_Recorded information:_
⁂

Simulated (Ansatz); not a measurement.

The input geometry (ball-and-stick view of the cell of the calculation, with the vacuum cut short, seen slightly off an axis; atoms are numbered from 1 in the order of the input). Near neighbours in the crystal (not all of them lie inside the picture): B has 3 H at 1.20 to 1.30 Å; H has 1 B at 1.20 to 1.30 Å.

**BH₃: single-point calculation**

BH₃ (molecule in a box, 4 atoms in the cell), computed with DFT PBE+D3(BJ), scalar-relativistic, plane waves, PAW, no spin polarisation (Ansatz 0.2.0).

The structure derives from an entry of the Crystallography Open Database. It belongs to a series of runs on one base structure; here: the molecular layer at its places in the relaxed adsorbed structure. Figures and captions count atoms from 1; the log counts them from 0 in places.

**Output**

⁂

_Requirement:_ Quote every line of the records above, from the first down to the one holding "The structure derives", exactly as written.

_Response area:_
Simulated (Ansatz); not a measurement.

The input geometry (ball-and-stick view of the cell of the calculation, with the vacuum cut short, seen slightly off an axis; atoms are numbered from 1 in the order of the input). Near neighbours in the crystal (not all of them lie inside the picture): B has 3 H at 1.20 to 1.30 Å; H has 1 B at 1.20 to 1.30 Å.

**BH₃: single-point calculation**

BH₃ (molecule in a box, 4 atoms in the cell), computed with DFT PBE+D3(BJ), scalar-relativistic, plane waves, PAW, no spin polarisation (Ansatz 0.2.0).

The structure derives from an entry of the Crystallography Open Database. It belongs to a series of runs on one base structure; here: the molecular layer at its places in the relaxed adsorbed structure. Figures and captions count atoms from 1; the log counts them from 0 in places.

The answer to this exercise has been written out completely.